▸ **WORK ITEM**
Return the whole listing, keeping every character the same.

▸ **RECORD EXCERPTS**
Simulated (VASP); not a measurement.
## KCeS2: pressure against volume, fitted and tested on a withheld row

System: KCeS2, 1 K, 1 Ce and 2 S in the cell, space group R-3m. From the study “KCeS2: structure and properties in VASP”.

▸ **WRITTEN RESPONSE**
Simulated (VASP); not a measurement.
## KCeS2: pressure against volume, fitted and tested on a withheld row

System: KCeS2, 1 K, 1 Ce and 2 S in the cell, space group R-3m. From the study “KCeS2: structure and properties in VASP”.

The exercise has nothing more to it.